***** EXTRACTED RECORDS *****

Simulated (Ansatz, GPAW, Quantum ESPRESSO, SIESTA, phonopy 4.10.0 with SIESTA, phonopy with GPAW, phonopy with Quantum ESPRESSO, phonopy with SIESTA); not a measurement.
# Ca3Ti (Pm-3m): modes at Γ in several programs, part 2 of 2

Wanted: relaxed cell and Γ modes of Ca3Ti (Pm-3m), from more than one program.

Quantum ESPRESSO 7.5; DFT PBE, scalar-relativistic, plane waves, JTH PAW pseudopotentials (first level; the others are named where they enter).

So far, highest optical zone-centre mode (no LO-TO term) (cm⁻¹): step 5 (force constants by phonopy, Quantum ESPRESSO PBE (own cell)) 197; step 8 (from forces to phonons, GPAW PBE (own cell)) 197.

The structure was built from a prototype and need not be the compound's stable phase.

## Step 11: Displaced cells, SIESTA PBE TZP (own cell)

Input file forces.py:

*****

WORK INSTRUCTION. A verbatim copy of all the entries is the expected result.

EXERCISE SOLUTION.
Simulated (Ansatz, GPAW, Quantum ESPRESSO, SIESTA, phonopy 4.10.0 with SIESTA, phonopy with GPAW, phonopy with Quantum ESPRESSO, phonopy with SIESTA); not a measurement.
# Ca3Ti (Pm-3m): modes at Γ in several programs, part 2 of 2

Wanted: relaxed cell and Γ modes of Ca3Ti (Pm-3m), from more than one program.

Quantum ESPRESSO 7.5; DFT PBE, scalar-relativistic, plane waves, JTH PAW pseudopotentials (first level; the others are named where they enter).

So far, highest optical zone-centre mode (no LO-TO term) (cm⁻¹): step 5 (force constants by phonopy, Quantum ESPRESSO PBE (own cell)) 197; step 8 (from forces to phonons, GPAW PBE (own cell)) 197.

The structure was built from a prototype and need not be the compound's stable phase.

## Step 11: Displaced cells, SIESTA PBE TZP (own cell)

Input file forces.py:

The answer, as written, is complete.